Reproduce the records precisely. Every line should be included.

Given entries:
╔══

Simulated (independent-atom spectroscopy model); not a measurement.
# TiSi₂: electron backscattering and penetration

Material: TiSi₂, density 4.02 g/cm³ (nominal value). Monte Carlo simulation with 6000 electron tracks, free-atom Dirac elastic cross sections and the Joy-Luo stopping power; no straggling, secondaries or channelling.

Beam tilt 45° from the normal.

╚══

Exercise response:
Simulated (independent-atom spectroscopy model); not a measurement.
# TiSi₂: electron backscattering and penetration

Material: TiSi₂, density 4.02 g/cm³ (nominal value). Monte Carlo simulation with 6000 electron tracks, free-atom Dirac elastic cross sections and the Joy-Luo stopping power; no straggling, secondaries or channelling.

Beam tilt 45° from the normal.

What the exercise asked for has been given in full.